§ Source data:
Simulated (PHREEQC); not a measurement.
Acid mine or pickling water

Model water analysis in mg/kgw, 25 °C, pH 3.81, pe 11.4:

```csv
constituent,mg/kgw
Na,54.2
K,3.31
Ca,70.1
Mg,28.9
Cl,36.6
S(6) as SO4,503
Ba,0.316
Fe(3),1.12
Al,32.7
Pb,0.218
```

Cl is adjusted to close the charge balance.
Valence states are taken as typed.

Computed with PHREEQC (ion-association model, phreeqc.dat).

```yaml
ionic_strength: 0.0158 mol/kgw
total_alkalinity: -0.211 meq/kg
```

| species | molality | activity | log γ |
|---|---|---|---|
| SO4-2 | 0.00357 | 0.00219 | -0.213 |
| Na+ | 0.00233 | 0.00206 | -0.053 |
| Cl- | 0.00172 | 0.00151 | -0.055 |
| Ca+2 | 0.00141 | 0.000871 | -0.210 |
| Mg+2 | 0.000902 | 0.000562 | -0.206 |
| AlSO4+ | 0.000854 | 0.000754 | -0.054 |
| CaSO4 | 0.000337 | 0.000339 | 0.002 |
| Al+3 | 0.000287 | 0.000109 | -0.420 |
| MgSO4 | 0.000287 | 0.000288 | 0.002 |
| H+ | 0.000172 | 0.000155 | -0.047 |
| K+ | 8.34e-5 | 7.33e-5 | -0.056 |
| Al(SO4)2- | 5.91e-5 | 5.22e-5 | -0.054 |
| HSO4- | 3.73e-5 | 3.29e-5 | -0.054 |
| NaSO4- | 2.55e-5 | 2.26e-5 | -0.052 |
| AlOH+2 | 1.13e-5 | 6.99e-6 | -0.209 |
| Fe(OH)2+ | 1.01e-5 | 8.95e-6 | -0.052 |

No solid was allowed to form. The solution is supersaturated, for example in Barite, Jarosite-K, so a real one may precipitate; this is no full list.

§ Work order: Go to the line in the material above that contains "0.00206 | -0.053 |" and copy exactly from there through the line that contains "8.95e-6 | -0.052 |", stopping after it.

§ Response:
| Na+ | 0.00233 | 0.00206 | -0.053 |
| Cl- | 0.00172 | 0.00151 | -0.055 |
| Ca+2 | 0.00141 | 0.000871 | -0.210 |
| Mg+2 | 0.000902 | 0.000562 | -0.206 |
| AlSO4+ | 0.000854 | 0.000754 | -0.054 |
| CaSO4 | 0.000337 | 0.000339 | 0.002 |
| Al+3 | 0.000287 | 0.000109 | -0.420 |
| MgSO4 | 0.000287 | 0.000288 | 0.002 |
| H+ | 0.000172 | 0.000155 | -0.047 |
| K+ | 8.34e-5 | 7.33e-5 | -0.056 |
| Al(SO4)2- | 5.91e-5 | 5.22e-5 | -0.054 |
| HSO4- | 3.73e-5 | 3.29e-5 | -0.054 |
| NaSO4- | 2.55e-5 | 2.26e-5 | -0.052 |
| AlOH+2 | 1.13e-5 | 6.99e-6 | -0.209 |
| Fe(OH)2+ | 1.01e-5 | 8.95e-6 | -0.052 |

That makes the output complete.